**Work task:** Each line of the data below from the one holding "(1) Predict the largest force." to the one holding "(2) zero (bands", inclusive, is to be reproduced exactly; no other line belongs in the answer.

**Record set:**
+ + +

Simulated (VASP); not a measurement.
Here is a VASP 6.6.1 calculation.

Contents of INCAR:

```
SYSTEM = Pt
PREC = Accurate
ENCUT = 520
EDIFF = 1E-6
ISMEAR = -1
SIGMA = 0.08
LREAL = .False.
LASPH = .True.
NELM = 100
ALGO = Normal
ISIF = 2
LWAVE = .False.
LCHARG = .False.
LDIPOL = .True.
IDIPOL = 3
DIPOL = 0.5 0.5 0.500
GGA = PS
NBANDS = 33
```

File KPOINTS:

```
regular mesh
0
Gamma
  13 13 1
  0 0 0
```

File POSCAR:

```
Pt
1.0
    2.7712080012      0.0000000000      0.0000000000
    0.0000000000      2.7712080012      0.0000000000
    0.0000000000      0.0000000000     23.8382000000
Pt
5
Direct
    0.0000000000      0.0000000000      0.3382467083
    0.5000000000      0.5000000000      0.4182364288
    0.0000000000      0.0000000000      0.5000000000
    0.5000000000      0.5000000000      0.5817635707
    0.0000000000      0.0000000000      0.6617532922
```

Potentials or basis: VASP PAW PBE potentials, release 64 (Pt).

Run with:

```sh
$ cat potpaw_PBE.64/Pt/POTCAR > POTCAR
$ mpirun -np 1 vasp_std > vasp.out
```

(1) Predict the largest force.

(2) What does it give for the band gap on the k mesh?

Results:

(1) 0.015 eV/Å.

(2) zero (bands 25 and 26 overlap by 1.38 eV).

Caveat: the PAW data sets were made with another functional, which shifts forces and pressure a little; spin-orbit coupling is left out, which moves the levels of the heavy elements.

+ + +

**Worked solution:**
(1) Predict the largest force.

(2) What does it give for the band gap on the k mesh?

Results:

(1) 0.015 eV/Å.

(2) zero (bands 25 and 26 overlap by 1.38 eV).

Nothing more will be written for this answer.